╔══

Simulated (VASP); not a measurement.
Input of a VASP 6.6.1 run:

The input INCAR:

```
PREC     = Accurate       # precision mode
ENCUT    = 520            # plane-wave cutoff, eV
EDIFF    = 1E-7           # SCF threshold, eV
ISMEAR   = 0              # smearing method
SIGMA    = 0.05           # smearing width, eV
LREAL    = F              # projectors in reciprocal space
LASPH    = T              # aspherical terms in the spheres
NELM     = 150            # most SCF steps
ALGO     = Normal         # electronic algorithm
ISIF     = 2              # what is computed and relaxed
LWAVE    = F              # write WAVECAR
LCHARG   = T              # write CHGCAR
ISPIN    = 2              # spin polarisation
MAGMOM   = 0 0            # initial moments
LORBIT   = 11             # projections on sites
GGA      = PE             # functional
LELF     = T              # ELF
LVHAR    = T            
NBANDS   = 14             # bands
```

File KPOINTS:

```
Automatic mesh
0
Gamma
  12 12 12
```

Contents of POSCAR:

╚══

* [Task item]:
The listing above is to be copied exactly, in full.

* [Answer area]:
Simulated (VASP); not a measurement.
Input of a VASP 6.6.1 run:

The input INCAR:

```
PREC     = Accurate       # precision mode
ENCUT    = 520            # plane-wave cutoff, eV
EDIFF    = 1E-7           # SCF threshold, eV
ISMEAR   = 0              # smearing method
SIGMA    = 0.05           # smearing width, eV
LREAL    = F              # projectors in reciprocal space
LASPH    = T              # aspherical terms in the spheres
NELM     = 150            # most SCF steps
ALGO     = Normal         # electronic algorithm
ISIF     = 2              # what is computed and relaxed
LWAVE    = F              # write WAVECAR
LCHARG   = T              # write CHGCAR
ISPIN    = 2              # spin polarisation
MAGMOM   = 0 0            # initial moments
LORBIT   = 11             # projections on sites
GGA      = PE             # functional
LELF     = T              # ELF
LVHAR    = T            
NBANDS   = 14             # bands
```

File KPOINTS:

```
Automatic mesh
0
Gamma
  12 12 12
```

Contents of POSCAR:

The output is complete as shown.